→ **SUPPLIED ENTRIES**:
[Start of section]

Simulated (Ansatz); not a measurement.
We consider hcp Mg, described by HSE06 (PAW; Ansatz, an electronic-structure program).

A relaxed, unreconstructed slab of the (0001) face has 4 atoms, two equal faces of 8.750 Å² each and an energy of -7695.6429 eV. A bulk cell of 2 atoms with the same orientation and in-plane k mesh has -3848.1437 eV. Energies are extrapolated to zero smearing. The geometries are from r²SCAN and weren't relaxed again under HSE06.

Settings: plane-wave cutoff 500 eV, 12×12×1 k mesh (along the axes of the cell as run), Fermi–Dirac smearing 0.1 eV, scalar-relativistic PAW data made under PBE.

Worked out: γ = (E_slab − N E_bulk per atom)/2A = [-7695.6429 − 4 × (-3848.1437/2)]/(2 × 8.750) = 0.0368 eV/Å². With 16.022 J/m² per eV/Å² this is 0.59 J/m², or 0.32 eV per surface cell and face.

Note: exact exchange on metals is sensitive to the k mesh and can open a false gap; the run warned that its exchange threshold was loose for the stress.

[End of section]

→ **REQUIRED ACTION**:
Every record shown above should be set down again exactly.

→ **RESPONSE**:
Simulated (Ansatz); not a measurement.
We consider hcp Mg, described by HSE06 (PAW; Ansatz, an electronic-structure program).

A relaxed, unreconstructed slab of the (0001) face has 4 atoms, two equal faces of 8.750 Å² each and an energy of -7695.6429 eV. A bulk cell of 2 atoms with the same orientation and in-plane k mesh has -3848.1437 eV. Energies are extrapolated to zero smearing. The geometries are from r²SCAN and weren't relaxed again under HSE06.

Settings: plane-wave cutoff 500 eV, 12×12×1 k mesh (along the axes of the cell as run), Fermi–Dirac smearing 0.1 eV, scalar-relativistic PAW data made under PBE.

Worked out: γ = (E_slab − N E_bulk per atom)/2A = [-7695.6429 − 4 × (-3848.1437/2)]/(2 × 8.750) = 0.0368 eV/Å². With 16.022 J/m² per eV/Å² this is 0.59 J/m², or 0.32 eV per surface cell and face.

Note: exact exchange on metals is sensitive to the k mesh and can open a false gap; the run warned that its exchange threshold was loose for the stress.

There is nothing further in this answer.